╭──

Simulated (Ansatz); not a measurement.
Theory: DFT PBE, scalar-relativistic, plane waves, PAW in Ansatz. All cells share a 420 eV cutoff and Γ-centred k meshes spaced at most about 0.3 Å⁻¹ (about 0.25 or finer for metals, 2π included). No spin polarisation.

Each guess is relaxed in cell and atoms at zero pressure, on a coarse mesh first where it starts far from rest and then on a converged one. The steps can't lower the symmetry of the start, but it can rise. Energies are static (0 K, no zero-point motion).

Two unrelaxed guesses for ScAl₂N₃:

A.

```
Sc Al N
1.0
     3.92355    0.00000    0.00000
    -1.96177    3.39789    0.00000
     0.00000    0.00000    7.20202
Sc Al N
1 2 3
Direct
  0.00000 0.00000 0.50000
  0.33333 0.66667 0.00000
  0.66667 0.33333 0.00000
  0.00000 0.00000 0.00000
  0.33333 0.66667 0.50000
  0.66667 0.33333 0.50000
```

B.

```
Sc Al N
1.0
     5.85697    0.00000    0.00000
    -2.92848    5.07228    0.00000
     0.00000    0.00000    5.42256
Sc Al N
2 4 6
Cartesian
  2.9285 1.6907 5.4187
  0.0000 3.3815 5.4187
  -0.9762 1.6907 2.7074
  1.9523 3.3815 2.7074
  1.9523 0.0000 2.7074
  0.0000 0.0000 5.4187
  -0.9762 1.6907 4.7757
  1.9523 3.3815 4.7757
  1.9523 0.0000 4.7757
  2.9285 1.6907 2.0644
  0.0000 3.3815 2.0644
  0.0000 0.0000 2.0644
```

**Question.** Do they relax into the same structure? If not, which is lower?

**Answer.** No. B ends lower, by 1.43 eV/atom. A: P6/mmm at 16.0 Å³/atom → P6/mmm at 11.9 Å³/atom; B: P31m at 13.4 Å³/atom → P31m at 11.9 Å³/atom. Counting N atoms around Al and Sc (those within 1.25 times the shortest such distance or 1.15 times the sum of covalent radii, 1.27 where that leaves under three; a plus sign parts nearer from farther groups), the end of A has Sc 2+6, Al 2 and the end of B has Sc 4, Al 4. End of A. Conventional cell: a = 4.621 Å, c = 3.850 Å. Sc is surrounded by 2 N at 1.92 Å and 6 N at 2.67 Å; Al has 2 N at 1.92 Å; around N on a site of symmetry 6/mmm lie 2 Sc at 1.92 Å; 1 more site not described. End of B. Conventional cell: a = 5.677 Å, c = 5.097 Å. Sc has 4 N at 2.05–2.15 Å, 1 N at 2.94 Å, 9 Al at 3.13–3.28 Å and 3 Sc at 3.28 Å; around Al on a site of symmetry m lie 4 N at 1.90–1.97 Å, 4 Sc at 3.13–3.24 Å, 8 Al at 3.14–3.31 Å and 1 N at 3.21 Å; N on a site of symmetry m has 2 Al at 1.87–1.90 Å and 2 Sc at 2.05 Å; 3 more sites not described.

╰──

Your answer should be exactly the lines of the data above, from the first through the line containing "Theory: DFT PBE, scalar-relativistic, plane".

Simulated (Ansatz); not a measurement.
Theory: DFT PBE, scalar-relativistic, plane waves, PAW in Ansatz. All cells share a 420 eV cutoff and Γ-centred k meshes spaced at most about 0.3 Å⁻¹ (about 0.25 or finer for metals, 2π included). No spin polarisation.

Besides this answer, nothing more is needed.